[Opening Information section]

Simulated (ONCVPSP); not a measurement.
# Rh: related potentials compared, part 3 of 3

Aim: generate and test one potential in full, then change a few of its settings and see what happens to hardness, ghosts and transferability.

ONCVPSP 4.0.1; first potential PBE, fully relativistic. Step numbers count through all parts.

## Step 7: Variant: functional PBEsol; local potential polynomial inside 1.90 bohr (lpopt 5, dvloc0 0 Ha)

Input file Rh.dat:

[Closing Information section]

# [Work order]
Would you return the entries exactly as they stand?

# [Response box]
Simulated (ONCVPSP); not a measurement.
# Rh: related potentials compared, part 3 of 3

Aim: generate and test one potential in full, then change a few of its settings and see what happens to hardness, ghosts and transferability.

ONCVPSP 4.0.1; first potential PBE, fully relativistic. Step numbers count through all parts.

## Step 7: Variant: functional PBEsol; local potential polynomial inside 1.90 bohr (lpopt 5, dvloc0 0 Ha)

Input file Rh.dat:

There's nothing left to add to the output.